Work item> Can you restate the lines of the entries below, word for word, from the first one through the line that includes "## rock-salt ScAs"?

===== Dataset records

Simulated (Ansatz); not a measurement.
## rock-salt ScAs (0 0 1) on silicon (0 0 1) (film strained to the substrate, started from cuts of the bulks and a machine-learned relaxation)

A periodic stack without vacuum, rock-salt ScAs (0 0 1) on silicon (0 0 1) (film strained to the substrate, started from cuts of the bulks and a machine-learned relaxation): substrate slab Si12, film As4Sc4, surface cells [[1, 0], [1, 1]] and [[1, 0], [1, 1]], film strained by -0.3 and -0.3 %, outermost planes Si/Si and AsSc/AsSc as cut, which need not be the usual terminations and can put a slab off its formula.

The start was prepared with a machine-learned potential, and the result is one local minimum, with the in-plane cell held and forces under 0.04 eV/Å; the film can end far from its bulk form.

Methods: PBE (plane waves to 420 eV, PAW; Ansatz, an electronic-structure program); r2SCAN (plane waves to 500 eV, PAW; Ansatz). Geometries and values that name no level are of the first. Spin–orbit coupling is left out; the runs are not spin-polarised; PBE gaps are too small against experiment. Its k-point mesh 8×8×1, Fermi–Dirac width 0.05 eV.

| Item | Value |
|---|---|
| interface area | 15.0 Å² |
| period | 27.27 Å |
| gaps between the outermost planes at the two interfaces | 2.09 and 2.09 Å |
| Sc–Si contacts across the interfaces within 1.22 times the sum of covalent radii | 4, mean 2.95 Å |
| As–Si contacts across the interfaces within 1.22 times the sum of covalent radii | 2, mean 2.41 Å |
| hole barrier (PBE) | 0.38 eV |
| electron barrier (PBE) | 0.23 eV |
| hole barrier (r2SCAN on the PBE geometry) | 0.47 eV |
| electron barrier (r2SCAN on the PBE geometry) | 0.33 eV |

==========

Exercise response>
Simulated (Ansatz); not a measurement.
## rock-salt ScAs (0 0 1) on silicon (0 0 1) (film strained to the substrate, started from cuts of the bulks and a machine-learned relaxation)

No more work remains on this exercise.